** Opening Source material block **

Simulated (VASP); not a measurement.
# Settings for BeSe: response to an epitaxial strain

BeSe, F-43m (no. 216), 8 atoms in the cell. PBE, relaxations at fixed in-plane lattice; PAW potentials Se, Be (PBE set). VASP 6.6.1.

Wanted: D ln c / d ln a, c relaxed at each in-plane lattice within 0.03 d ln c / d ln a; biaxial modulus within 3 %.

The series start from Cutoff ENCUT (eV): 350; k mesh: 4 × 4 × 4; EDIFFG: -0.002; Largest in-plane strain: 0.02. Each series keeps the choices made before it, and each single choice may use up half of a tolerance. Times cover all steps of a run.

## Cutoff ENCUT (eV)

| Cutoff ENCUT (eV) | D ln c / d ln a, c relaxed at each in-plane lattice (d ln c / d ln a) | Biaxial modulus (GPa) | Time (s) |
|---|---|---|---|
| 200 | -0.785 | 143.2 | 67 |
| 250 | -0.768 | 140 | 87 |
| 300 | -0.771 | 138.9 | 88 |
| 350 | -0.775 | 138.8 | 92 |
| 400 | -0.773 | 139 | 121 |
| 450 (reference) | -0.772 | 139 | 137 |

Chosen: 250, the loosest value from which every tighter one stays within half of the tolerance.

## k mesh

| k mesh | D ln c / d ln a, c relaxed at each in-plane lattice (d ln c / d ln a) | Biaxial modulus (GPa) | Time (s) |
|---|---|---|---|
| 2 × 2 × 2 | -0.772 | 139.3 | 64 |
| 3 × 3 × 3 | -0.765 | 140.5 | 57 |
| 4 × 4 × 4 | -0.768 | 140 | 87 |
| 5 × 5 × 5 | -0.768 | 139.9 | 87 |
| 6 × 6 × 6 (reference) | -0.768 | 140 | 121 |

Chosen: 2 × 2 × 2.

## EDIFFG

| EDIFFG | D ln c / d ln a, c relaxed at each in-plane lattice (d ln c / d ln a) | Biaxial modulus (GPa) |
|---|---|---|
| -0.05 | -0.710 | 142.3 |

** Closing Source material block **

### Requirement
Set down, exactly as written, each line of the data from its opening line through the one containing "143.2 | 67 |". Output nothing more.

### Exercise output
Simulated (VASP); not a measurement.
# Settings for BeSe: response to an epitaxial strain

BeSe, F-43m (no. 216), 8 atoms in the cell. PBE, relaxations at fixed in-plane lattice; PAW potentials Se, Be (PBE set). VASP 6.6.1.

Wanted: D ln c / d ln a, c relaxed at each in-plane lattice within 0.03 d ln c / d ln a; biaxial modulus within 3 %.

The series start from Cutoff ENCUT (eV): 350; k mesh: 4 × 4 × 4; EDIFFG: -0.002; Largest in-plane strain: 0.02. Each series keeps the choices made before it, and each single choice may use up half of a tolerance. Times cover all steps of a run.

## Cutoff ENCUT (eV)

| Cutoff ENCUT (eV) | D ln c / d ln a, c relaxed at each in-plane lattice (d ln c / d ln a) | Biaxial modulus (GPa) | Time (s) |
|---|---|---|---|
| 200 | -0.785 | 143.2 | 67 |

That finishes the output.